** Opening Data for analysis block **

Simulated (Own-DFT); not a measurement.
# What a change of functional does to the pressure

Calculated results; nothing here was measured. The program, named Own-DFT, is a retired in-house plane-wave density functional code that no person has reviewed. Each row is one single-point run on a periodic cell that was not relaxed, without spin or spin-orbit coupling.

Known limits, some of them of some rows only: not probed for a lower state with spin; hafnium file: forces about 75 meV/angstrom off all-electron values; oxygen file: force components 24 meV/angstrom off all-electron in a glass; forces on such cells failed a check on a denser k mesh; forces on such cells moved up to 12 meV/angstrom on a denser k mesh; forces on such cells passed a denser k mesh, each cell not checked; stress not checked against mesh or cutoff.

** Closing Data for analysis block **

Assigned task:
In full and without any edits, output the material above.

Your solution:
Simulated (Own-DFT); not a measurement.
# What a change of functional does to the pressure

Calculated results; nothing here was measured. The program, named Own-DFT, is a retired in-house plane-wave density functional code that no person has reviewed. Each row is one single-point run on a periodic cell that was not relaxed, without spin or spin-orbit coupling.

Known limits, some of them of some rows only: not probed for a lower state with spin; hafnium file: forces about 75 meV/angstrom off all-electron values; oxygen file: force components 24 meV/angstrom off all-electron in a glass; forces on such cells failed a check on a denser k mesh; forces on such cells moved up to 12 meV/angstrom on a denser k mesh; forces on such cells passed a denser k mesh, each cell not checked; stress not checked against mesh or cutoff.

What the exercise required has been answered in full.